| Extracted data |
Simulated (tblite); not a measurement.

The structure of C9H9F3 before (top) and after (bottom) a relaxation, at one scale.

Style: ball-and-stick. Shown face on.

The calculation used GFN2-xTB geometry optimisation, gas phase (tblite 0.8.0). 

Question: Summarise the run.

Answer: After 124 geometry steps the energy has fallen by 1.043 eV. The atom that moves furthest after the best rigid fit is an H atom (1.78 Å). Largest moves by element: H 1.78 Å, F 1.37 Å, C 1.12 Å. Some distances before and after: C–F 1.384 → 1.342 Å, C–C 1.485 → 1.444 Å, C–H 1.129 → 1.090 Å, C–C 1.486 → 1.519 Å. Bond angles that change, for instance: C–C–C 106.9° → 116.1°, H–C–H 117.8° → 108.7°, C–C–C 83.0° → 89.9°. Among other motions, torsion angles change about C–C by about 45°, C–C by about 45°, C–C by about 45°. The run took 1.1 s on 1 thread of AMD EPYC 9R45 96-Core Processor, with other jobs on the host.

| Assignment |
In the records above, find the line with "The calculation used"; write out exactly that line and each one after it, stopping after the line with "Question: Summarise the run.".

| Written solution |
The calculation used GFN2-xTB geometry optimisation, gas phase (tblite 0.8.0). 

Question: Summarise the run.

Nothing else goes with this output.